▸ **ENTRIES SUPPLIED**
------------------------

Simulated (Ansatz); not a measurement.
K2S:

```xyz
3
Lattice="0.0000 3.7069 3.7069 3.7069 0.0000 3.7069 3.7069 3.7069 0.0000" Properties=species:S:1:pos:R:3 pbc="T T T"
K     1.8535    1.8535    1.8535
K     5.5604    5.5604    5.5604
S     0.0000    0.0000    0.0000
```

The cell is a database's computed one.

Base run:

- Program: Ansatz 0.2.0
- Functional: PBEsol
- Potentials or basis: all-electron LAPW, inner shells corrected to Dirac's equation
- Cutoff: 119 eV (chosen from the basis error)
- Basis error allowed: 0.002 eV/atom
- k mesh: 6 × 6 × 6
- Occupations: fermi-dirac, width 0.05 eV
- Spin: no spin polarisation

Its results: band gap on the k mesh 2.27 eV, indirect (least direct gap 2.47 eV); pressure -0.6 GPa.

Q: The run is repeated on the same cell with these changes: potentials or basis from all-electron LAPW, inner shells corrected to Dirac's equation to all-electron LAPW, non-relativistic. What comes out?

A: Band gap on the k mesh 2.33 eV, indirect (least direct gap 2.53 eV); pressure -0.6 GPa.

------------------------

▸ **WORK ORDER**
Please print, exactly and with nothing else, the lines from the first line of the entries through the line containing "Its results: band".

▸ **TASK SOLUTION**
Simulated (Ansatz); not a measurement.
K2S:

```xyz
3
Lattice="0.0000 3.7069 3.7069 3.7069 0.0000 3.7069 3.7069 3.7069 0.0000" Properties=species:S:1:pos:R:3 pbc="T T T"
K     1.8535    1.8535    1.8535
K     5.5604    5.5604    5.5604
S     0.0000    0.0000    0.0000
```

The cell is a database's computed one.

Base run:

- Program: Ansatz 0.2.0
- Functional: PBEsol
- Potentials or basis: all-electron LAPW, inner shells corrected to Dirac's equation
- Cutoff: 119 eV (chosen from the basis error)
- Basis error allowed: 0.002 eV/atom
- k mesh: 6 × 6 × 6
- Occupations: fermi-dirac, width 0.05 eV
- Spin: no spin polarisation

Its results: band gap on the k mesh 2.27 eV, indirect (least direct gap 2.47 eV); pressure -0.6 GPa.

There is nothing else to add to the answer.